## Exercise
Reproduce all entries precisely, down to the last character.

## Extracted records
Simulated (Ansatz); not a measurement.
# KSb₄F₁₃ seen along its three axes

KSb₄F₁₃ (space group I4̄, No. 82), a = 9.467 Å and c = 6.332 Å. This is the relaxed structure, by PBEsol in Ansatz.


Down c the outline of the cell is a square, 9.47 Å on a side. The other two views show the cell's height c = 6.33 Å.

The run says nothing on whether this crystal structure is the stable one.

## Written reply
Simulated (Ansatz); not a measurement.
# KSb₄F₁₃ seen along its three axes

KSb₄F₁₃ (space group I4̄, No. 82), a = 9.467 Å and c = 6.332 Å. This is the relaxed structure, by PBEsol in Ansatz.


Down c the outline of the cell is a square, 9.47 Å on a side. The other two views show the cell's height c = 6.33 Å.

The run says nothing on whether this crystal structure is the stable one.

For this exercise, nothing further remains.